○ ○ ○

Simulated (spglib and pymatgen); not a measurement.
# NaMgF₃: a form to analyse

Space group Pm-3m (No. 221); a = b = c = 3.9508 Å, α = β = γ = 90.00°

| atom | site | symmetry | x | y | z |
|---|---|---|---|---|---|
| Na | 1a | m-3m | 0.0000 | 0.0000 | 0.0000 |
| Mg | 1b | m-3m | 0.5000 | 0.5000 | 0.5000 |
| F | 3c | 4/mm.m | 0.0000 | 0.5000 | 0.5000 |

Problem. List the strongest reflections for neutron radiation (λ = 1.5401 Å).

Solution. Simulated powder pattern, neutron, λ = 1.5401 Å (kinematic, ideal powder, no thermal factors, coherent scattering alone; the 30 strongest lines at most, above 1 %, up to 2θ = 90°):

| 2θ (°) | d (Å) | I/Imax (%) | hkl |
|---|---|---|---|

○ ○ ○

[Task item] Would you please transcribe the records above in full and exactly?

[Problem solution]
Simulated (spglib and pymatgen); not a measurement.
# NaMgF₃: a form to analyse

Space group Pm-3m (No. 221); a = b = c = 3.9508 Å, α = β = γ = 90.00°

| atom | site | symmetry | x | y | z |
|---|---|---|---|---|---|
| Na | 1a | m-3m | 0.0000 | 0.0000 | 0.0000 |
| Mg | 1b | m-3m | 0.5000 | 0.5000 | 0.5000 |
| F | 3c | 4/mm.m | 0.0000 | 0.5000 | 0.5000 |

Problem. List the strongest reflections for neutron radiation (λ = 1.5401 Å).

Solution. Simulated powder pattern, neutron, λ = 1.5401 Å (kinematic, ideal powder, no thermal factors, coherent scattering alone; the 30 strongest lines at most, above 1 %, up to 2θ = 90°):

| 2θ (°) | d (Å) | I/Imax (%) | hkl |
|---|---|---|---|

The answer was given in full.